**ASSIGNMENT**
Print every line of the material exactly.

**INFORMATION PROVIDED**
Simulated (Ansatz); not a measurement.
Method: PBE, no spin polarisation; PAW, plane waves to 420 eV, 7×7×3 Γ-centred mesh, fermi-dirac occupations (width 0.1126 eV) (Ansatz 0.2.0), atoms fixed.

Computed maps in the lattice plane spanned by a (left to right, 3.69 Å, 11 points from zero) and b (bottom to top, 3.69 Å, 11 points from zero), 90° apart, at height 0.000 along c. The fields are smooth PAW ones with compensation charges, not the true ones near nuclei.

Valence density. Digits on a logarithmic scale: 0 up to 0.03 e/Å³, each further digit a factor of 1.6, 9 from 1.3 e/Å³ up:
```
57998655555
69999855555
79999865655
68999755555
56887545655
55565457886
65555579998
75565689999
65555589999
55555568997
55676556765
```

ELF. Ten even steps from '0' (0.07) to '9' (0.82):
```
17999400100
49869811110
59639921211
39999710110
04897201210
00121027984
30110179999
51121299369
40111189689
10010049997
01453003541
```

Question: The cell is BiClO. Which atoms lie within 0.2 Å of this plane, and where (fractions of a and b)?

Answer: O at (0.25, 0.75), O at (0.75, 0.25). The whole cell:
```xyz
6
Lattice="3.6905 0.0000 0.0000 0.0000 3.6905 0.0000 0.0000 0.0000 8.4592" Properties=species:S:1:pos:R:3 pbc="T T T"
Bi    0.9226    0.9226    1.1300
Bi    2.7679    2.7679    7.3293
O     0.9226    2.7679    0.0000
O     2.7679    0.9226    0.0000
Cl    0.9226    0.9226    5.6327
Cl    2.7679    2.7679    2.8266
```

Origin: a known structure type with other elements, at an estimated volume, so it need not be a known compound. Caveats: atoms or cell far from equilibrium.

**WRITTEN RESPONSE**
Simulated (Ansatz); not a measurement.
Method: PBE, no spin polarisation; PAW, plane waves to 420 eV, 7×7×3 Γ-centred mesh, fermi-dirac occupations (width 0.1126 eV) (Ansatz 0.2.0), atoms fixed.

Computed maps in the lattice plane spanned by a (left to right, 3.69 Å, 11 points from zero) and b (bottom to top, 3.69 Å, 11 points from zero), 90° apart, at height 0.000 along c. The fields are smooth PAW ones with compensation charges, not the true ones near nuclei.

Valence density. Digits on a logarithmic scale: 0 up to 0.03 e/Å³, each further digit a factor of 1.6, 9 from 1.3 e/Å³ up:
```
57998655555
69999855555
79999865655
68999755555
56887545655
55565457886
65555579998
75565689999
65555589999
55555568997
55676556765
```

ELF. Ten even steps from '0' (0.07) to '9' (0.82):
```
17999400100
49869811110
59639921211
39999710110
04897201210
00121027984
30110179999
51121299369
40111189689
10010049997
01453003541
```

Question: The cell is BiClO. Which atoms lie within 0.2 Å of this plane, and where (fractions of a and b)?

Answer: O at (0.25, 0.75), O at (0.75, 0.25). The whole cell:
```xyz
6
Lattice="3.6905 0.0000 0.0000 0.0000 3.6905 0.0000 0.0000 0.0000 8.4592" Properties=species:S:1:pos:R:3 pbc="T T T"
Bi    0.9226    0.9226    1.1300
Bi    2.7679    2.7679    7.3293
O     0.9226    2.7679    0.0000
O     2.7679    0.9226    0.0000
Cl    0.9226    0.9226    5.6327
Cl    2.7679    2.7679    2.8266
```

Origin: a known structure type with other elements, at an estimated volume, so it need not be a known compound. Caveats: atoms or cell far from equilibrium.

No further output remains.